******

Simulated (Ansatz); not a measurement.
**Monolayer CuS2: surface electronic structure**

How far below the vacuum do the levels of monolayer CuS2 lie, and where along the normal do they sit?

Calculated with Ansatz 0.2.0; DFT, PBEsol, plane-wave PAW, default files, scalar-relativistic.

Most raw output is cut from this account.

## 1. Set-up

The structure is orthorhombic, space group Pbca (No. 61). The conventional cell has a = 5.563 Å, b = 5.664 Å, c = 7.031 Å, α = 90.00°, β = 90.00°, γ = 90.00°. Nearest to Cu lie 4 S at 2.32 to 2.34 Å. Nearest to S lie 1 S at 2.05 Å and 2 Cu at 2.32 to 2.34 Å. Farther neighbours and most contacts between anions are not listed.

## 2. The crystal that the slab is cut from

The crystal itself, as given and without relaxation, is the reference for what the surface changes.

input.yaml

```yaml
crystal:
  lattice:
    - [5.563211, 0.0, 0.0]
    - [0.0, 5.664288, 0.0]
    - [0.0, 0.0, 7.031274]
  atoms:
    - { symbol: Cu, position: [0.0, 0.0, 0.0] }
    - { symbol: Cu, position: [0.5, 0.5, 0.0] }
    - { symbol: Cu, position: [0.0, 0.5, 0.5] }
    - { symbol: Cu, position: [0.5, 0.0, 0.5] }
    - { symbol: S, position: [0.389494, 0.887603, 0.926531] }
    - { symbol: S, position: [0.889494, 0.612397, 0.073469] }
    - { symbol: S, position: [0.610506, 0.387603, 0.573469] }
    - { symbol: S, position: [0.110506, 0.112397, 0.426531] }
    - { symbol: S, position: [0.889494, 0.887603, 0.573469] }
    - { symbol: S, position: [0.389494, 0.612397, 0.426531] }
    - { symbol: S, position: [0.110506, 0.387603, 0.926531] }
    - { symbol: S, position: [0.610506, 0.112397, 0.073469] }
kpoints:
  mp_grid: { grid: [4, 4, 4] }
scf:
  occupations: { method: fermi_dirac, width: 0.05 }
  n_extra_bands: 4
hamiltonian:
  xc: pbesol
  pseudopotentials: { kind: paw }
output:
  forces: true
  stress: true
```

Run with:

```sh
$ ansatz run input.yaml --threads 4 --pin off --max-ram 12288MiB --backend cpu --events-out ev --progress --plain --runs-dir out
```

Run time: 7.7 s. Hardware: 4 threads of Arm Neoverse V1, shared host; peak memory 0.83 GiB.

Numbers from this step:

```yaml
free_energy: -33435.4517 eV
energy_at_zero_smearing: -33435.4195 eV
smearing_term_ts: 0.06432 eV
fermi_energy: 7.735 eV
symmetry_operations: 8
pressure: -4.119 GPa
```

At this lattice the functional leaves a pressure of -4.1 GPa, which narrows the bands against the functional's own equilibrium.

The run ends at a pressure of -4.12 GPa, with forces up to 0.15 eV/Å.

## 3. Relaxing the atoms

******

Every line from the top of the material through the line containing "How far below" must be transcribed exactly, and no other line may appear.

REPLY
Simulated (Ansatz); not a measurement.
**Monolayer CuS2: surface electronic structure**

How far below the vacuum do the levels of monolayer CuS2 lie, and where along the normal do they sit?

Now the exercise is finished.